====== Extracted data
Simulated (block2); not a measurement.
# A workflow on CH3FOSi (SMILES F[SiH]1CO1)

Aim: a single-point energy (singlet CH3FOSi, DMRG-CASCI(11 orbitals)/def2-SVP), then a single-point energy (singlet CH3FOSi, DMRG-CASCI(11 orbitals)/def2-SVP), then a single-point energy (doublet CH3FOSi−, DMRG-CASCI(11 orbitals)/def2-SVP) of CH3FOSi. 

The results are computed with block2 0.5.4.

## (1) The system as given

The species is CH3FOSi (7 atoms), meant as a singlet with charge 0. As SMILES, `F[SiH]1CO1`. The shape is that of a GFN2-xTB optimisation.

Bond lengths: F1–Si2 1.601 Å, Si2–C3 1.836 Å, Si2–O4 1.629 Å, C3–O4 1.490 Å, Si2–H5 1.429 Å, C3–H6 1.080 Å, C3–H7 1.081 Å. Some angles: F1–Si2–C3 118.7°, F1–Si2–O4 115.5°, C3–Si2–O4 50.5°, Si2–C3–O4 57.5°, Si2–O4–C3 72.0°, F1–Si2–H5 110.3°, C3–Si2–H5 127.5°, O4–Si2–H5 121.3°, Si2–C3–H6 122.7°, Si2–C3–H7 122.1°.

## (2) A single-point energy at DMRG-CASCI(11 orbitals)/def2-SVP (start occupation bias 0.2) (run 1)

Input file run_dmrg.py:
============

A verbatim copy of the listing is to be returned in full.

Simulated (block2); not a measurement.
# A workflow on CH3FOSi (SMILES F[SiH]1CO1)

Aim: a single-point energy (singlet CH3FOSi, DMRG-CASCI(11 orbitals)/def2-SVP), then a single-point energy (singlet CH3FOSi, DMRG-CASCI(11 orbitals)/def2-SVP), then a single-point energy (doublet CH3FOSi−, DMRG-CASCI(11 orbitals)/def2-SVP) of CH3FOSi. 

The results are computed with block2 0.5.4.

## (1) The system as given

The species is CH3FOSi (7 atoms), meant as a singlet with charge 0. As SMILES, `F[SiH]1CO1`. The shape is that of a GFN2-xTB optimisation.

Bond lengths: F1–Si2 1.601 Å, Si2–C3 1.836 Å, Si2–O4 1.629 Å, C3–O4 1.490 Å, Si2–H5 1.429 Å, C3–H6 1.080 Å, C3–H7 1.081 Å. Some angles: F1–Si2–C3 118.7°, F1–Si2–O4 115.5°, C3–Si2–O4 50.5°, Si2–C3–O4 57.5°, Si2–O4–C3 72.0°, F1–Si2–H5 110.3°, C3–Si2–H5 127.5°, O4–Si2–H5 121.3°, Si2–C3–H6 122.7°, Si2–C3–H7 122.1°.

## (2) A single-point energy at DMRG-CASCI(11 orbitals)/def2-SVP (start occupation bias 0.2) (run 1)

Input file run_dmrg.py:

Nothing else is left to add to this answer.